§

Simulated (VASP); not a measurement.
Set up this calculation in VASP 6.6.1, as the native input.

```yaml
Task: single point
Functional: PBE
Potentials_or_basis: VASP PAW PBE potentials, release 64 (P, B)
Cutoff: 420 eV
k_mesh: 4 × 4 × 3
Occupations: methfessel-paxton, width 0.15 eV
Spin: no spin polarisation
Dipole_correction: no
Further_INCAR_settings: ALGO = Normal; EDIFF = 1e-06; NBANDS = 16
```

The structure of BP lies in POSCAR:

§

■ **Task item**
Give every line above again, word for word.

■ **Exercise solution**
Simulated (VASP); not a measurement.
Set up this calculation in VASP 6.6.1, as the native input.

```yaml
Task: single point
Functional: PBE
Potentials_or_basis: VASP PAW PBE potentials, release 64 (P, B)
Cutoff: 420 eV
k_mesh: 4 × 4 × 3
Occupations: methfessel-paxton, width 0.15 eV
Spin: no spin polarisation
Dipole_correction: no
Further_INCAR_settings: ALGO = Normal; EDIFF = 1e-06; NBANDS = 16
```

The structure of BP lies in POSCAR:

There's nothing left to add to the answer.